▶ [Task item] Identical copies of all the records below are needed.

═══ Data extract ═══

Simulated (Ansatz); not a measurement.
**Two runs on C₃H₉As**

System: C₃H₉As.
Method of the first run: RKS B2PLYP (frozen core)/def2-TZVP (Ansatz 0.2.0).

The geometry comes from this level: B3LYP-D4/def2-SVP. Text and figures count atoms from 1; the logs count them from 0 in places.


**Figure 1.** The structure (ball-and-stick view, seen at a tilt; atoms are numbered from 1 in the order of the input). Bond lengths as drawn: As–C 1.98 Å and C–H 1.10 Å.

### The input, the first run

═══

▶ [Your solution]
Simulated (Ansatz); not a measurement.
**Two runs on C₃H₉As**

System: C₃H₉As.
Method of the first run: RKS B2PLYP (frozen core)/def2-TZVP (Ansatz 0.2.0).

The geometry comes from this level: B3LYP-D4/def2-SVP. Text and figures count atoms from 1; the logs count them from 0 in places.


**Figure 1.** The structure (ball-and-stick view, seen at a tilt; atoms are numbered from 1 in the order of the input). Bond lengths as drawn: As–C 1.98 Å and C–H 1.10 Å.

### The input, the first run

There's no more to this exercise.